All of the data beneath this instruction is to be transcribed word for word.

---- EXTRACTED INFORMATION

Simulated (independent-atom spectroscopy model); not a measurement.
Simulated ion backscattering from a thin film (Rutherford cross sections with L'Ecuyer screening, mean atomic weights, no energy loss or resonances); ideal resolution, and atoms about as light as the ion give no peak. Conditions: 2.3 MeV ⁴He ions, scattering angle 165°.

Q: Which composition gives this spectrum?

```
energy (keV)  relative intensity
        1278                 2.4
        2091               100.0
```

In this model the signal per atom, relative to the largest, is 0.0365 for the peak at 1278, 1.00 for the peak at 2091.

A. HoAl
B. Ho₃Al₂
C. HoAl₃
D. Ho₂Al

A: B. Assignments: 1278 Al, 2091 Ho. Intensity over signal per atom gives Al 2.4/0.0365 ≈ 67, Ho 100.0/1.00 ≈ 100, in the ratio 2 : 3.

--------

- TASK ANSWER
Simulated (independent-atom spectroscopy model); not a measurement.
Simulated ion backscattering from a thin film (Rutherford cross sections with L'Ecuyer screening, mean atomic weights, no energy loss or resonances); ideal resolution, and atoms about as light as the ion give no peak. Conditions: 2.3 MeV ⁴He ions, scattering angle 165°.

Q: Which composition gives this spectrum?

```
energy (keV)  relative intensity
        1278                 2.4
        2091               100.0
```

In this model the signal per atom, relative to the largest, is 0.0365 for the peak at 1278, 1.00 for the peak at 2091.

A. HoAl
B. Ho₃Al₂
C. HoAl₃
D. Ho₂Al

A: B. Assignments: 1278 Al, 2091 Ho. Intensity over signal per atom gives Al 2.4/0.0365 ≈ 67, Ho 100.0/1.00 ≈ 100, in the ratio 2 : 3.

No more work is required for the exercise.